- **Requirement**
Extract the complete data exactly as given.

- **Source material**
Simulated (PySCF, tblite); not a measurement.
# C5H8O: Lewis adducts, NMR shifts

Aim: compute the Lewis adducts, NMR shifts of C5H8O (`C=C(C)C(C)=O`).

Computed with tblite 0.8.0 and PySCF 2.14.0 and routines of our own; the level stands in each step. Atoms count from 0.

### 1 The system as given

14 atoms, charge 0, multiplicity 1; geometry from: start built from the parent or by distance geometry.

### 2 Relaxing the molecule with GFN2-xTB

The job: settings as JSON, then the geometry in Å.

- **Task result**
Simulated (PySCF, tblite); not a measurement.
# C5H8O: Lewis adducts, NMR shifts

Aim: compute the Lewis adducts, NMR shifts of C5H8O (`C=C(C)C(C)=O`).

Computed with tblite 0.8.0 and PySCF 2.14.0 and routines of our own; the level stands in each step. Atoms count from 0.

### 1 The system as given

14 atoms, charge 0, multiplicity 1; geometry from: start built from the parent or by distance geometry.

### 2 Relaxing the molecule with GFN2-xTB

The job: settings as JSON, then the geometry in Å.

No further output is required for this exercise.